Work item - Give back exactly the lines of the entries below from the line with "Answer: Two planes: P / P." to the line with "Its origin is", inclusive, and only those.

Information shown -
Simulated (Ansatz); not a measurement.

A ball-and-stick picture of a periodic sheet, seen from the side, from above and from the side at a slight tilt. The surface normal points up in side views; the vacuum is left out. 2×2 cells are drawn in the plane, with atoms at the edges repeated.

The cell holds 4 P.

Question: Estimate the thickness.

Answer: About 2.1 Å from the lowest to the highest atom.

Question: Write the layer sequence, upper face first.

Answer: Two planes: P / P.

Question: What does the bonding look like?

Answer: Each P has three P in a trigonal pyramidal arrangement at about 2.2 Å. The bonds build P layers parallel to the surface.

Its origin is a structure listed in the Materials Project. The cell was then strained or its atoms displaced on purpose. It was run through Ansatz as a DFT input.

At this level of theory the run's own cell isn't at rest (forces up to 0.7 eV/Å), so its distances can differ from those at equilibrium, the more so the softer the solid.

Response -
Answer: Two planes: P / P.

Question: What does the bonding look like?

Answer: Each P has three P in a trigonal pyramidal arrangement at about 2.2 Å. The bonds build P layers parallel to the surface.

Its origin is a structure listed in the Materials Project. The cell was then strained or its atoms displaced on purpose. It was run through Ansatz as a DFT input.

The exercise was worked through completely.